Work item:
Set down every entry again, exactly as it appears.

▬▬▬

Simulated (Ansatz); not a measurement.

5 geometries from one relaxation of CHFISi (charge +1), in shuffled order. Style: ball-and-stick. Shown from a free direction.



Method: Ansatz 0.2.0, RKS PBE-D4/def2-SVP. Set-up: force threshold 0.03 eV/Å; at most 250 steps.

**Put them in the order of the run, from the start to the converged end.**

▬▬▬

Task solution:
Simulated (Ansatz); not a measurement.

5 geometries from one relaxation of CHFISi (charge +1), in shuffled order. Style: ball-and-stick. Shown from a free direction.



Method: Ansatz 0.2.0, RKS PBE-D4/def2-SVP. Set-up: force threshold 0.03 eV/Å; at most 250 steps.

**Put them in the order of the run, from the start to the converged end.**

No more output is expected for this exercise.